*Work item*.
Copy out exactly the lines from the first line of the material below through the line containing "Charge states of", and nothing beyond them.

--------

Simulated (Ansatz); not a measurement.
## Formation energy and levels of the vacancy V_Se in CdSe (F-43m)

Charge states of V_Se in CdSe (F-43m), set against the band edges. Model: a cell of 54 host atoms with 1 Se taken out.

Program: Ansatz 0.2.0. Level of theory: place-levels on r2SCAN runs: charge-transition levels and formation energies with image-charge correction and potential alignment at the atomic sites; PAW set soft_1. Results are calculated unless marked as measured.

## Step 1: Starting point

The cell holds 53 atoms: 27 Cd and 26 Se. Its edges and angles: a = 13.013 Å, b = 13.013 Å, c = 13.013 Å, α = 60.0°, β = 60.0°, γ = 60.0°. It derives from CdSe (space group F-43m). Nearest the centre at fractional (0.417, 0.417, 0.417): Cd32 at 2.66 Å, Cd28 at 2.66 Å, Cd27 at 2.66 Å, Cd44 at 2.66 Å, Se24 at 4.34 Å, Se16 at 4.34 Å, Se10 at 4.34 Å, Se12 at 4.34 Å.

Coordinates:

--------

*Task response*.
Simulated (Ansatz); not a measurement.
## Formation energy and levels of the vacancy V_Se in CdSe (F-43m)

Charge states of V_Se in CdSe (F-43m), set against the band edges. Model: a cell of 54 host atoms with 1 Se taken out.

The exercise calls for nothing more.